BEGIN

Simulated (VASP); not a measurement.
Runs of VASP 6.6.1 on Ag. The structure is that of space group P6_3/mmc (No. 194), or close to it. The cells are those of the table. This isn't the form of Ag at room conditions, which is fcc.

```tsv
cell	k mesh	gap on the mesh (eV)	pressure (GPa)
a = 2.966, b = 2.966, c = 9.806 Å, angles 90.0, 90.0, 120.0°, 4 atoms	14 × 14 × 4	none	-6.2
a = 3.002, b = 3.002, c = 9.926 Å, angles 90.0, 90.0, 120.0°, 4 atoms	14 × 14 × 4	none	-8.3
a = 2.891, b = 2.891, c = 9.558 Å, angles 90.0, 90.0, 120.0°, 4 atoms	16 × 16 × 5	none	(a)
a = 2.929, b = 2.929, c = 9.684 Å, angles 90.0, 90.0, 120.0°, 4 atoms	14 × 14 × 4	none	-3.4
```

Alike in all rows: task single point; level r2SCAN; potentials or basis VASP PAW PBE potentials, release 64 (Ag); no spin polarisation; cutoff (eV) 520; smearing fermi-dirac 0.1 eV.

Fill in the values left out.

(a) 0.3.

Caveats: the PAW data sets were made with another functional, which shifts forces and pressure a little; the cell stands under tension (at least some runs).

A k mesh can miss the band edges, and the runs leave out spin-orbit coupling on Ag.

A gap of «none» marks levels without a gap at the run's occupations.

END

Work item: Type the records out again. Match them exactly.

Exercise result:
Simulated (VASP); not a measurement.
Runs of VASP 6.6.1 on Ag. The structure is that of space group P6_3/mmc (No. 194), or close to it. The cells are those of the table. This isn't the form of Ag at room conditions, which is fcc.

```tsv
cell	k mesh	gap on the mesh (eV)	pressure (GPa)
a = 2.966, b = 2.966, c = 9.806 Å, angles 90.0, 90.0, 120.0°, 4 atoms	14 × 14 × 4	none	-6.2
a = 3.002, b = 3.002, c = 9.926 Å, angles 90.0, 90.0, 120.0°, 4 atoms	14 × 14 × 4	none	-8.3
a = 2.891, b = 2.891, c = 9.558 Å, angles 90.0, 90.0, 120.0°, 4 atoms	16 × 16 × 5	none	(a)
a = 2.929, b = 2.929, c = 9.684 Å, angles 90.0, 90.0, 120.0°, 4 atoms	14 × 14 × 4	none	-3.4
```

Alike in all rows: task single point; level r2SCAN; potentials or basis VASP PAW PBE potentials, release 64 (Ag); no spin polarisation; cutoff (eV) 520; smearing fermi-dirac 0.1 eV.

Fill in the values left out.

(a) 0.3.

Caveats: the PAW data sets were made with another functional, which shifts forces and pressure a little; the cell stands under tension (at least some runs).

A k mesh can miss the band edges, and the runs leave out spin-orbit coupling on Ag.

A gap of «none» marks levels without a gap at the run's occupations.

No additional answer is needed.